-- Material provided follows --
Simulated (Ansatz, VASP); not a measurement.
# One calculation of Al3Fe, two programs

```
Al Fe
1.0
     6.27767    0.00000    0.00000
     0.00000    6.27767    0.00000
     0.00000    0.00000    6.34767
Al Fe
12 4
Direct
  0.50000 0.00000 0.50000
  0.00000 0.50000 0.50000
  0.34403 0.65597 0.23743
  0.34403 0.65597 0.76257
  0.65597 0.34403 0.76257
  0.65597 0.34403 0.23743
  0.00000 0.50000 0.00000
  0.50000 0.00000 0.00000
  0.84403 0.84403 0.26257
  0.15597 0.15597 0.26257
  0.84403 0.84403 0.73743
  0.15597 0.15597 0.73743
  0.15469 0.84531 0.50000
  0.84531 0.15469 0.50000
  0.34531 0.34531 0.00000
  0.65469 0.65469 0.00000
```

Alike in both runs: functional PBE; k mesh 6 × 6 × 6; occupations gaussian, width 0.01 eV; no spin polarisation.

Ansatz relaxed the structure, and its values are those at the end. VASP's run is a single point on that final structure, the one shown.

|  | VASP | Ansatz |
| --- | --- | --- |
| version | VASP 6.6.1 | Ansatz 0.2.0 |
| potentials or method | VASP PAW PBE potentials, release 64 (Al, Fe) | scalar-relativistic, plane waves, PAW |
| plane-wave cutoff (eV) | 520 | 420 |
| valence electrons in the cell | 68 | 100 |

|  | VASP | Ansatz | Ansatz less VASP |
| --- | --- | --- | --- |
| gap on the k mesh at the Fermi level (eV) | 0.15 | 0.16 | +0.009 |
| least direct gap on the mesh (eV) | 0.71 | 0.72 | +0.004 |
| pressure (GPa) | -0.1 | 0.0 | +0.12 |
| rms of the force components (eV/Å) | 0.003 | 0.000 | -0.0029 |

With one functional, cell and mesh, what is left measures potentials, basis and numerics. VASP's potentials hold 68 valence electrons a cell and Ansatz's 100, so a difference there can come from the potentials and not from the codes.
-- Material provided concluded --

Everything from the first line of the entries above through the line with "less VASP |" is to be reproduced exactly, and nothing else.

— Task answer —
Simulated (Ansatz, VASP); not a measurement.
# One calculation of Al3Fe, two programs

```
Al Fe
1.0
     6.27767    0.00000    0.00000
     0.00000    6.27767    0.00000
     0.00000    0.00000    6.34767
Al Fe
12 4
Direct
  0.50000 0.00000 0.50000
  0.00000 0.50000 0.50000
  0.34403 0.65597 0.23743
  0.34403 0.65597 0.76257
  0.65597 0.34403 0.76257
  0.65597 0.34403 0.23743
  0.00000 0.50000 0.00000
  0.50000 0.00000 0.00000
  0.84403 0.84403 0.26257
  0.15597 0.15597 0.26257
  0.84403 0.84403 0.73743
  0.15597 0.15597 0.73743
  0.15469 0.84531 0.50000
  0.84531 0.15469 0.50000
  0.34531 0.34531 0.00000
  0.65469 0.65469 0.00000
```

Alike in both runs: functional PBE; k mesh 6 × 6 × 6; occupations gaussian, width 0.01 eV; no spin polarisation.

Ansatz relaxed the structure, and its values are those at the end. VASP's run is a single point on that final structure, the one shown.

|  | VASP | Ansatz |
| --- | --- | --- |
| version | VASP 6.6.1 | Ansatz 0.2.0 |
| potentials or method | VASP PAW PBE potentials, release 64 (Al, Fe) | scalar-relativistic, plane waves, PAW |
| plane-wave cutoff (eV) | 520 | 420 |
| valence electrons in the cell | 68 | 100 |

|  | VASP | Ansatz | Ansatz less VASP |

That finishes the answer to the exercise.